INPUT DATA Block Start

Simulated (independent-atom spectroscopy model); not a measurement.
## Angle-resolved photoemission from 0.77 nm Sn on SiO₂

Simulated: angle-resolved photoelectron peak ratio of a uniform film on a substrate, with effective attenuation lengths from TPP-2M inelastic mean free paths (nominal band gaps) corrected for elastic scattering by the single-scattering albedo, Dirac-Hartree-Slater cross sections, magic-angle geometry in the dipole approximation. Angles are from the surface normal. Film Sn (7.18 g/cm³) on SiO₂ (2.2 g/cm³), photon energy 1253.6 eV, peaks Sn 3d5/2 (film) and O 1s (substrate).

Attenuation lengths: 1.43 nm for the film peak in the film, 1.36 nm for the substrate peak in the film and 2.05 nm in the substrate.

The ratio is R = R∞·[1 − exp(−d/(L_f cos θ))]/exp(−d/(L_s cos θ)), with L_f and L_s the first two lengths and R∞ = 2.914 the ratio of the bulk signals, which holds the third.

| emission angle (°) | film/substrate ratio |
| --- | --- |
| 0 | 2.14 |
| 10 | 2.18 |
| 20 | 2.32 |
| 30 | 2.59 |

INPUT DATA Block End

> _ACTIVITY_
Output the material above, all of it, exactly.

> _ANSWER AREA_
Simulated (independent-atom spectroscopy model); not a measurement.
## Angle-resolved photoemission from 0.77 nm Sn on SiO₂

Simulated: angle-resolved photoelectron peak ratio of a uniform film on a substrate, with effective attenuation lengths from TPP-2M inelastic mean free paths (nominal band gaps) corrected for elastic scattering by the single-scattering albedo, Dirac-Hartree-Slater cross sections, magic-angle geometry in the dipole approximation. Angles are from the surface normal. Film Sn (7.18 g/cm³) on SiO₂ (2.2 g/cm³), photon energy 1253.6 eV, peaks Sn 3d5/2 (film) and O 1s (substrate).

Attenuation lengths: 1.43 nm for the film peak in the film, 1.36 nm for the substrate peak in the film and 2.05 nm in the substrate.

The ratio is R = R∞·[1 − exp(−d/(L_f cos θ))]/exp(−d/(L_s cos θ)), with L_f and L_s the first two lengths and R∞ = 2.914 the ratio of the bulk signals, which holds the third.

| emission angle (°) | film/substrate ratio |
| --- | --- |
| 0 | 2.14 |
| 10 | 2.18 |
| 20 | 2.32 |
| 30 | 2.59 |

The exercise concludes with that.